Supplied records:
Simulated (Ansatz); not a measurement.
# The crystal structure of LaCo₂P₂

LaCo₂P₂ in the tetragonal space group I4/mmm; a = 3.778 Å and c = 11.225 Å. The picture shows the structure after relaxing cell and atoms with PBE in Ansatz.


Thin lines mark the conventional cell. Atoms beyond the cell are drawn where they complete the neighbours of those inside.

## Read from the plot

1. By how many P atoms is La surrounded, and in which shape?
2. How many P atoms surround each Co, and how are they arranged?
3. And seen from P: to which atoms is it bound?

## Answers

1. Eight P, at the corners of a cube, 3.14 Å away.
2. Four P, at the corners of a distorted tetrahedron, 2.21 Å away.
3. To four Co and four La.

Task item: Provide a verbatim reproduction of all the records.

Written answer:
Simulated (Ansatz); not a measurement.
# The crystal structure of LaCo₂P₂

LaCo₂P₂ in the tetragonal space group I4/mmm; a = 3.778 Å and c = 11.225 Å. The picture shows the structure after relaxing cell and atoms with PBE in Ansatz.


Thin lines mark the conventional cell. Atoms beyond the cell are drawn where they complete the neighbours of those inside.

## Read from the plot

1. By how many P atoms is La surrounded, and in which shape?
2. How many P atoms surround each Co, and how are they arranged?
3. And seen from P: to which atoms is it bound?

## Answers

1. Eight P, at the corners of a cube, 3.14 Å away.
2. Four P, at the corners of a distorted tetrahedron, 2.21 Å away.
3. To four Co and four La.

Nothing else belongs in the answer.